• [Exercise]: Please take the lines from the one holding "Aim: relax Na2CO3" through the one holding "## Step 3: The relaxation" in the data below and copy them exactly.

• [Dataset excerpts]:
== == ==

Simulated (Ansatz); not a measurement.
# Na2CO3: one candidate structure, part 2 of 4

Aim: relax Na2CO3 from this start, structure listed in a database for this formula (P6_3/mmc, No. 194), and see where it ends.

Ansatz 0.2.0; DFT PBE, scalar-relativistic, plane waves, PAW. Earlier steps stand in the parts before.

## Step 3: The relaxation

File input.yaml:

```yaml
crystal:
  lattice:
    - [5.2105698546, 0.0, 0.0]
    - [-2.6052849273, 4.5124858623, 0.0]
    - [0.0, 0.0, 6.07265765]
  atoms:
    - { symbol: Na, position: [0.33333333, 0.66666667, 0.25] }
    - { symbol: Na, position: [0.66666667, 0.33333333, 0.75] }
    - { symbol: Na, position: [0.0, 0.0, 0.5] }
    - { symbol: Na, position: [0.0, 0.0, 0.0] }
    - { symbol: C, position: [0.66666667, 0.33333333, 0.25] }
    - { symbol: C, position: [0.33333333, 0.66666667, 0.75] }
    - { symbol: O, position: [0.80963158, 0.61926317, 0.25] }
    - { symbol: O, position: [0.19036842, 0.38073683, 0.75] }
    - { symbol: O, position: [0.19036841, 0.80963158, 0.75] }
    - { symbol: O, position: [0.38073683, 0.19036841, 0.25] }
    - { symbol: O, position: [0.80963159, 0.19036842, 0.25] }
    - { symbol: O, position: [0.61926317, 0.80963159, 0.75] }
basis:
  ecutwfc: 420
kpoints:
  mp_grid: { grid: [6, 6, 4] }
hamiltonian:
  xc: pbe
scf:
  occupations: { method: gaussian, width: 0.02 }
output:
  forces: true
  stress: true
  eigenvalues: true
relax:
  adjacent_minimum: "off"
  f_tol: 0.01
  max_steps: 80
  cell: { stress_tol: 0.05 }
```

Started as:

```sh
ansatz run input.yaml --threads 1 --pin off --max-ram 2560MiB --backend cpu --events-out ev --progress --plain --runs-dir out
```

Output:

== == ==

• [Exercise output]:
Aim: relax Na2CO3 from this start, structure listed in a database for this formula (P6_3/mmc, No. 194), and see where it ends.

Ansatz 0.2.0; DFT PBE, scalar-relativistic, plane waves, PAW. Earlier steps stand in the parts before.

## Step 3: The relaxation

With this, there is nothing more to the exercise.